=-=-=

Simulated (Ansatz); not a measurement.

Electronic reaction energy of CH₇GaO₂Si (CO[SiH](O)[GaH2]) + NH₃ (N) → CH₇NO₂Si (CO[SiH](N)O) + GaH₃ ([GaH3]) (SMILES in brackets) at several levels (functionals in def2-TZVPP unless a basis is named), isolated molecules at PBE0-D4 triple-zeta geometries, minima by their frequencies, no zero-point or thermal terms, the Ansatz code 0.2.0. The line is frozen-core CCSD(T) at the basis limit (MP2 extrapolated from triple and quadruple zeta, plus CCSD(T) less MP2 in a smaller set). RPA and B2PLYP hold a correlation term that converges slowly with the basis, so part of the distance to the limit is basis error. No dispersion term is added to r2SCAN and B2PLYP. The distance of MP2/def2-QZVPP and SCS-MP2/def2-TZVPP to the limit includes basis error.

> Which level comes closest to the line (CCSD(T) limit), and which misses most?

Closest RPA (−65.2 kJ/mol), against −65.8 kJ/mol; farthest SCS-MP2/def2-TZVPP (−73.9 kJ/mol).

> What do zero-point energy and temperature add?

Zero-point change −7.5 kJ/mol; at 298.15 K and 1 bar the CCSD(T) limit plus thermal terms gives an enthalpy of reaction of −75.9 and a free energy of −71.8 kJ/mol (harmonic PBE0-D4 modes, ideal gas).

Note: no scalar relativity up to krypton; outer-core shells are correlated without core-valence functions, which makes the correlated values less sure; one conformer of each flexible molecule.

=-=-=

__Required action__
In exact wording, restate the lines of the data above from the first through the one holding "and temperature add?", and stop after that line.

__Answer space__
Simulated (Ansatz); not a measurement.

Electronic reaction energy of CH₇GaO₂Si (CO[SiH](O)[GaH2]) + NH₃ (N) → CH₇NO₂Si (CO[SiH](N)O) + GaH₃ ([GaH3]) (SMILES in brackets) at several levels (functionals in def2-TZVPP unless a basis is named), isolated molecules at PBE0-D4 triple-zeta geometries, minima by their frequencies, no zero-point or thermal terms, the Ansatz code 0.2.0. The line is frozen-core CCSD(T) at the basis limit (MP2 extrapolated from triple and quadruple zeta, plus CCSD(T) less MP2 in a smaller set). RPA and B2PLYP hold a correlation term that converges slowly with the basis, so part of the distance to the limit is basis error. No dispersion term is added to r2SCAN and B2PLYP. The distance of MP2/def2-QZVPP and SCS-MP2/def2-TZVPP to the limit includes basis error.

> Which level comes closest to the line (CCSD(T) limit), and which misses most?

Closest RPA (−65.2 kJ/mol), against −65.8 kJ/mol; farthest SCS-MP2/def2-TZVPP (−73.9 kJ/mol).

> What do zero-point energy and temperature add?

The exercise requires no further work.